INFORMATION =
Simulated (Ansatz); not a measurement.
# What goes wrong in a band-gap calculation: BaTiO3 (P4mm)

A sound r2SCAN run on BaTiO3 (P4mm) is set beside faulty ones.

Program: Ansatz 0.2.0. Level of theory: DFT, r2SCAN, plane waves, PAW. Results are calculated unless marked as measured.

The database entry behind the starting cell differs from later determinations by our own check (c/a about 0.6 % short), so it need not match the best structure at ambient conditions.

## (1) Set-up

ASSIGNED TASK = Transcribe the entire listing. Leave every word as it is.

WRITTEN REPLY =
Simulated (Ansatz); not a measurement.
# What goes wrong in a band-gap calculation: BaTiO3 (P4mm)

A sound r2SCAN run on BaTiO3 (P4mm) is set beside faulty ones.

Program: Ansatz 0.2.0. Level of theory: DFT, r2SCAN, plane waves, PAW. Results are calculated unless marked as measured.

The database entry behind the starting cell differs from later determinations by our own check (c/a about 0.6 % short), so it need not match the best structure at ambient conditions.

## (1) Set-up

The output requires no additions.